[Exercise]
The full set of records is to be reproduced verbatim.

[Available data]
-*-*-

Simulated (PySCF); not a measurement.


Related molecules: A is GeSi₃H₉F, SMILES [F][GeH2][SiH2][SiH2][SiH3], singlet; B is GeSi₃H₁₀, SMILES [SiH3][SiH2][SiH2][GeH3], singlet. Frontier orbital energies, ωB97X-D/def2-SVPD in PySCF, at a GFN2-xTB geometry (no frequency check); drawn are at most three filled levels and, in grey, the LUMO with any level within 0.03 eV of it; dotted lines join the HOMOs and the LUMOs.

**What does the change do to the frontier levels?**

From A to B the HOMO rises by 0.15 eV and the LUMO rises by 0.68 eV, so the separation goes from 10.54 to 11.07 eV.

-*-*-

[Answer area]
Simulated (PySCF); not a measurement.


Related molecules: A is GeSi₃H₉F, SMILES [F][GeH2][SiH2][SiH2][SiH3], singlet; B is GeSi₃H₁₀, SMILES [SiH3][SiH2][SiH2][GeH3], singlet. Frontier orbital energies, ωB97X-D/def2-SVPD in PySCF, at a GFN2-xTB geometry (no frequency check); drawn are at most three filled levels and, in grey, the LUMO with any level within 0.03 eV of it; dotted lines join the HOMOs and the LUMOs.

**What does the change do to the frontier levels?**

From A to B the HOMO rises by 0.15 eV and the LUMO rises by 0.68 eV, so the separation goes from 10.54 to 11.07 eV.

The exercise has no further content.